_Action item_: When the line containing "520 | 520 |" appears in the data below, begin copying there and stop only after the line containing "gap on the k mesh at the Fermi level (eV): 2.36;".

──────────────────────────────

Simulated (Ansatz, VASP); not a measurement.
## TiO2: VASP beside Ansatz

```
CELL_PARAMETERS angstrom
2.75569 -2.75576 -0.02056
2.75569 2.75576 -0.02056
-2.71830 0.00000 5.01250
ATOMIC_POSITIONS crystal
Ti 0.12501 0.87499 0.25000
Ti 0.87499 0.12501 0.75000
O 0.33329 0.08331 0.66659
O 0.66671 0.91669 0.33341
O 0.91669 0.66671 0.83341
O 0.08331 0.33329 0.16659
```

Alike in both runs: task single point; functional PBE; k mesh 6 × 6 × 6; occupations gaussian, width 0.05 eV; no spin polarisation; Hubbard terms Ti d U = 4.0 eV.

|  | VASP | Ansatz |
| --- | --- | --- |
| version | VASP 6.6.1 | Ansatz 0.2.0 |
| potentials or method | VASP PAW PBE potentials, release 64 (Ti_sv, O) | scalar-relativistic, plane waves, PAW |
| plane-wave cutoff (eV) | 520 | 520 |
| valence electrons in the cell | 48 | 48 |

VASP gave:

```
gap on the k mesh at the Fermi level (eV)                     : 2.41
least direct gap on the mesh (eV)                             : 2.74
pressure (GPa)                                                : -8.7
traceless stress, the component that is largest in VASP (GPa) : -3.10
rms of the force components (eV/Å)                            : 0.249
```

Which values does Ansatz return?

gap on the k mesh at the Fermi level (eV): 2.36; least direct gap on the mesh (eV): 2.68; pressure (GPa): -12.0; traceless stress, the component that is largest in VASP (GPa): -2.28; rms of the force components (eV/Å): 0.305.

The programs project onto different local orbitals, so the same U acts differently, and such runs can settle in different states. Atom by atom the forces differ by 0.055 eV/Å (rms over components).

──────────────────────────────

_Reply_:
| plane-wave cutoff (eV) | 520 | 520 |
| valence electrons in the cell | 48 | 48 |

VASP gave:

```
gap on the k mesh at the Fermi level (eV)                     : 2.41
least direct gap on the mesh (eV)                             : 2.74
pressure (GPa)                                                : -8.7
traceless stress, the component that is largest in VASP (GPa) : -3.10
rms of the force components (eV/Å)                            : 0.249
```

Which values does Ansatz return?

gap on the k mesh at the Fermi level (eV): 2.36; least direct gap on the mesh (eV): 2.68; pressure (GPa): -12.0; traceless stress, the component that is largest in VASP (GPa): -2.28; rms of the force components (eV/Å): 0.305.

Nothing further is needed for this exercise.